Work task
Starting at the top of the entries below, set down every line exactly, please, until you reach the line with "Spin–orbit coupling is", which is included too.

Record set
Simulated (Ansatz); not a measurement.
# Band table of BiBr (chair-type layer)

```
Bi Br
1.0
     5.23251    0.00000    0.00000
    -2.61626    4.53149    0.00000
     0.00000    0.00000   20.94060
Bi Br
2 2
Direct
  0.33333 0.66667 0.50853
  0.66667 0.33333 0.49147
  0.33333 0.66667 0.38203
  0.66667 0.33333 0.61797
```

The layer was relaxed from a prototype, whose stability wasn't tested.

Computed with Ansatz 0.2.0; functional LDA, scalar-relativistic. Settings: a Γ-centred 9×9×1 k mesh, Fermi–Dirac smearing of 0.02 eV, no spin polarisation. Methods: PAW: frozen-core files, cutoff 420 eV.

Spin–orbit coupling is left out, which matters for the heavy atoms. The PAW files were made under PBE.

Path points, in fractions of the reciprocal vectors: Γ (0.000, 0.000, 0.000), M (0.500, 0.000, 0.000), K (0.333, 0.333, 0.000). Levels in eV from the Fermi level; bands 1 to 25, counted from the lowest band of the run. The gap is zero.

Response area
Simulated (Ansatz); not a measurement.
# Band table of BiBr (chair-type layer)

```
Bi Br
1.0
     5.23251    0.00000    0.00000
    -2.61626    4.53149    0.00000
     0.00000    0.00000   20.94060
Bi Br
2 2
Direct
  0.33333 0.66667 0.50853
  0.66667 0.33333 0.49147
  0.33333 0.66667 0.38203
  0.66667 0.33333 0.61797
```

The layer was relaxed from a prototype, whose stability wasn't tested.

Computed with Ansatz 0.2.0; functional LDA, scalar-relativistic. Settings: a Γ-centred 9×9×1 k mesh, Fermi–Dirac smearing of 0.02 eV, no spin polarisation. Methods: PAW: frozen-core files, cutoff 420 eV.

Spin–orbit coupling is left out, which matters for the heavy atoms. The PAW files were made under PBE.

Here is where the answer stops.